**ACTION ITEM**: Retype each line below without a single alteration.

**THE DATA**:
********************

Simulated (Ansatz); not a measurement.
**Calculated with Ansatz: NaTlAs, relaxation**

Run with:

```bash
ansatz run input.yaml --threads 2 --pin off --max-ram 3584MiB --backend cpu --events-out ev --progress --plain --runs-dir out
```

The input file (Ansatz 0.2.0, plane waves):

********************

**WRITTEN ANSWER**:
Simulated (Ansatz); not a measurement.
**Calculated with Ansatz: NaTlAs, relaxation**

Run with:

```bash
ansatz run input.yaml --threads 2 --pin off --max-ram 3584MiB --backend cpu --events-out ev --progress --plain --runs-dir out
```

The input file (Ansatz 0.2.0, plane waves):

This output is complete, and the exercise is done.